## WORK REQUEST
Write the entries out again. Every character must match.

-------------------------

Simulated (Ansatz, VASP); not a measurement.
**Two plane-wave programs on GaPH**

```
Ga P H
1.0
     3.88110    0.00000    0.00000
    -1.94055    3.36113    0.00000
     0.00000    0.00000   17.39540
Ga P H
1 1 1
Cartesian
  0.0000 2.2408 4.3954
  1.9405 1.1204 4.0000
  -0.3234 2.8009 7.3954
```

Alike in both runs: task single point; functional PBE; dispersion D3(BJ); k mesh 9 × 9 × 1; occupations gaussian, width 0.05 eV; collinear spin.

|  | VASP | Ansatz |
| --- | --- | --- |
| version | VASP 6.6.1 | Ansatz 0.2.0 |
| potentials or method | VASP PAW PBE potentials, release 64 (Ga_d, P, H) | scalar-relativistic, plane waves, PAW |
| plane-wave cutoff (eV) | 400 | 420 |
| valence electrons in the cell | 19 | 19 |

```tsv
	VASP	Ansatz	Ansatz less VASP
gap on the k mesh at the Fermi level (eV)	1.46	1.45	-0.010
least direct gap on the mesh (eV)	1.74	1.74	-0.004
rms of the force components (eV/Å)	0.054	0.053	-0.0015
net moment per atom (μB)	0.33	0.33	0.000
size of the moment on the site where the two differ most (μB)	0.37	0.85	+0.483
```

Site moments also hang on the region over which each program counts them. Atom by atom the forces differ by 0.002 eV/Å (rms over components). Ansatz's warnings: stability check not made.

-------------------------

## REPLY
Simulated (Ansatz, VASP); not a measurement.
**Two plane-wave programs on GaPH**

```
Ga P H
1.0
     3.88110    0.00000    0.00000
    -1.94055    3.36113    0.00000
     0.00000    0.00000   17.39540
Ga P H
1 1 1
Cartesian
  0.0000 2.2408 4.3954
  1.9405 1.1204 4.0000
  -0.3234 2.8009 7.3954
```

Alike in both runs: task single point; functional PBE; dispersion D3(BJ); k mesh 9 × 9 × 1; occupations gaussian, width 0.05 eV; collinear spin.

|  | VASP | Ansatz |
| --- | --- | --- |
| version | VASP 6.6.1 | Ansatz 0.2.0 |
| potentials or method | VASP PAW PBE potentials, release 64 (Ga_d, P, H) | scalar-relativistic, plane waves, PAW |
| plane-wave cutoff (eV) | 400 | 420 |
| valence electrons in the cell | 19 | 19 |

```tsv
	VASP	Ansatz	Ansatz less VASP
gap on the k mesh at the Fermi level (eV)	1.46	1.45	-0.010
least direct gap on the mesh (eV)	1.74	1.74	-0.004
rms of the force components (eV/Å)	0.054	0.053	-0.0015
net moment per atom (μB)	0.33	0.33	0.000
size of the moment on the site where the two differ most (μB)	0.37	0.85	+0.483
```

Site moments also hang on the region over which each program counts them. Atom by atom the forces differ by 0.002 eV/Å (rms over components). Ansatz's warnings: stability check not made.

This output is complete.